▶ Raw data:
################

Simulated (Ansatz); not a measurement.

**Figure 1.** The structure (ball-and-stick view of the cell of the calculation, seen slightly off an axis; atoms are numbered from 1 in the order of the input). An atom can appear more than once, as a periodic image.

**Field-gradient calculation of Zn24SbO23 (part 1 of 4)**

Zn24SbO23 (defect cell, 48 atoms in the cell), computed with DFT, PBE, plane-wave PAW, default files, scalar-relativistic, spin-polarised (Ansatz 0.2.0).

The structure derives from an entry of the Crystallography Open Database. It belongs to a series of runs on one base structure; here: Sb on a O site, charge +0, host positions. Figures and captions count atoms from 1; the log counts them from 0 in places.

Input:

################

▶ Activity: Among the records above, a stretch begins at the line containing "Zn24SbO23 (defect cell, 48" and ends at the line containing "The structure derives". Restate that stretch word for word, and nothing else.

▶ Task output:
Zn24SbO23 (defect cell, 48 atoms in the cell), computed with DFT, PBE, plane-wave PAW, default files, scalar-relativistic, spin-polarised (Ansatz 0.2.0).

The structure derives from an entry of the Crystallography Open Database. It belongs to a series of runs on one base structure; here: Sb on a O site, charge +0, host positions. Figures and captions count atoms from 1; the log counts them from 0 in places.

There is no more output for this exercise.